Assignment –
Each entry has to be set down again with no alteration.

─── Source data ───

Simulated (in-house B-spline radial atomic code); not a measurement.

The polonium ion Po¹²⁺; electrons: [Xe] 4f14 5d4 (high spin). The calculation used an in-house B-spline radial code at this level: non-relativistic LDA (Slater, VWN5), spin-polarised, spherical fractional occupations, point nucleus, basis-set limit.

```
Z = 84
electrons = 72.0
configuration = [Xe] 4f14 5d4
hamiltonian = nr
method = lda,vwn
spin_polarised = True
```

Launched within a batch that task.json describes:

───

Answer section –
Simulated (in-house B-spline radial atomic code); not a measurement.

The polonium ion Po¹²⁺; electrons: [Xe] 4f14 5d4 (high spin). The calculation used an in-house B-spline radial code at this level: non-relativistic LDA (Slater, VWN5), spin-polarised, spherical fractional occupations, point nucleus, basis-set limit.

```
Z = 84
electrons = 72.0
configuration = [Xe] 4f14 5d4
hamiltonian = nr
method = lda,vwn
spin_polarised = True
```

Launched within a batch that task.json describes:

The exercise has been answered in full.